→ Work task
Once you have read the listing, output it exactly and completely.

→ Data shown
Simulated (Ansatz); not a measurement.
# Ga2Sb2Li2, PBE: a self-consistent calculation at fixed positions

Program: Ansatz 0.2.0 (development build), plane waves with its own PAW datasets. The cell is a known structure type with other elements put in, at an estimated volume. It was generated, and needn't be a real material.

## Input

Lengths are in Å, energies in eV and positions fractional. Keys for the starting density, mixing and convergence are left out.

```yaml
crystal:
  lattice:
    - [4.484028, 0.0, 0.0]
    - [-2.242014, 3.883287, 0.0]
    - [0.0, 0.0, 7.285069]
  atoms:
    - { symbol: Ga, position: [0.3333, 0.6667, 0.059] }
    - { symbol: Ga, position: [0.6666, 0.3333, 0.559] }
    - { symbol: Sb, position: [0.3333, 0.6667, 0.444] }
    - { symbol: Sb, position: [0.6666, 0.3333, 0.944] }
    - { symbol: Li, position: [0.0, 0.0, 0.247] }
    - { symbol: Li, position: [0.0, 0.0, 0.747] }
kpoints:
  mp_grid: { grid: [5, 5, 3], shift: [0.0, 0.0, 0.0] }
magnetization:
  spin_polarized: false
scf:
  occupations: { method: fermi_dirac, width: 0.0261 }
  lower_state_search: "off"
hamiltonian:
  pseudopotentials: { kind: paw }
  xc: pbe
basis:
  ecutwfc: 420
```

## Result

→ Exercise response
Simulated (Ansatz); not a measurement.
# Ga2Sb2Li2, PBE: a self-consistent calculation at fixed positions

Program: Ansatz 0.2.0 (development build), plane waves with its own PAW datasets. The cell is a known structure type with other elements put in, at an estimated volume. It was generated, and needn't be a real material.

## Input

Lengths are in Å, energies in eV and positions fractional. Keys for the starting density, mixing and convergence are left out.

```yaml
crystal:
  lattice:
    - [4.484028, 0.0, 0.0]
    - [-2.242014, 3.883287, 0.0]
    - [0.0, 0.0, 7.285069]
  atoms:
    - { symbol: Ga, position: [0.3333, 0.6667, 0.059] }
    - { symbol: Ga, position: [0.6666, 0.3333, 0.559] }
    - { symbol: Sb, position: [0.3333, 0.6667, 0.444] }
    - { symbol: Sb, position: [0.6666, 0.3333, 0.944] }
    - { symbol: Li, position: [0.0, 0.0, 0.247] }
    - { symbol: Li, position: [0.0, 0.0, 0.747] }
kpoints:
  mp_grid: { grid: [5, 5, 3], shift: [0.0, 0.0, 0.0] }
magnetization:
  spin_polarized: false
scf:
  occupations: { method: fermi_dirac, width: 0.0261 }
  lower_state_search: "off"
hamiltonian:
  pseudopotentials: { kind: paw }
  xc: pbe
basis:
  ecutwfc: 420
```

## Result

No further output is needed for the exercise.